···
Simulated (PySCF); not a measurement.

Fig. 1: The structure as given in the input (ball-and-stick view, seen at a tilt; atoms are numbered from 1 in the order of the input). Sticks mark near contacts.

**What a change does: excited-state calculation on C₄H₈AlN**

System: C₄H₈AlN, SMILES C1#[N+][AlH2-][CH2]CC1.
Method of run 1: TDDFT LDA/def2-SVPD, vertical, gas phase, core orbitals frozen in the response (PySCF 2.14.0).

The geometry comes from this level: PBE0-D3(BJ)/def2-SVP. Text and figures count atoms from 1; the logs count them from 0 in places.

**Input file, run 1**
···

▶ [Work instruction] Reproduce the listing word for word from its first line up to and including the line with "calculation on C₄H₈AlN**". Give no other lines.

▶ [Task solution]
Simulated (PySCF); not a measurement.

Fig. 1: The structure as given in the input (ball-and-stick view, seen at a tilt; atoms are numbered from 1 in the order of the input). Sticks mark near contacts.

**What a change does: excited-state calculation on C₄H₈AlN**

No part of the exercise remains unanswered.